Task item: Restate the material verbatim, every line included.

Extracted data:
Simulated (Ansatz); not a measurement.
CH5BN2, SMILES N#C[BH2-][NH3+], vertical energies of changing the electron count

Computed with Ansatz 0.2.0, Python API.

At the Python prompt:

Written reply:
Simulated (Ansatz); not a measurement.
CH5BN2, SMILES N#C[BH2-][NH3+], vertical energies of changing the electron count

Computed with Ansatz 0.2.0, Python API.

At the Python prompt:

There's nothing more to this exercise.